▸ WORK TASK: Please reproduce exactly the lines from the start of the records through the one containing "This step: plane-wave", and nothing more.

▸ MATERIAL PROVIDED:
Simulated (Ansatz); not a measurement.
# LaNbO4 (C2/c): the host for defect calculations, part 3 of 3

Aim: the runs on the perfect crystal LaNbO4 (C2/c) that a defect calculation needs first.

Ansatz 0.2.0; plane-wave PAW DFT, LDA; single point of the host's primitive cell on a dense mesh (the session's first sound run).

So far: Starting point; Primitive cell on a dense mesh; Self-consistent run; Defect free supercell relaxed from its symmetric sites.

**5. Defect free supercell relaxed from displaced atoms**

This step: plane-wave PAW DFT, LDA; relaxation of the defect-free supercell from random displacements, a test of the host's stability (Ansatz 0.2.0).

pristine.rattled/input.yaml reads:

▸ WRITTEN RESPONSE:
Simulated (Ansatz); not a measurement.
# LaNbO4 (C2/c): the host for defect calculations, part 3 of 3

Aim: the runs on the perfect crystal LaNbO4 (C2/c) that a defect calculation needs first.

Ansatz 0.2.0; plane-wave PAW DFT, LDA; single point of the host's primitive cell on a dense mesh (the session's first sound run).

So far: Starting point; Primitive cell on a dense mesh; Self-consistent run; Defect free supercell relaxed from its symmetric sites.

**5. Defect free supercell relaxed from displaced atoms**

This step: plane-wave PAW DFT, LDA; relaxation of the defect-free supercell from random displacements, a test of the host's stability (Ansatz 0.2.0).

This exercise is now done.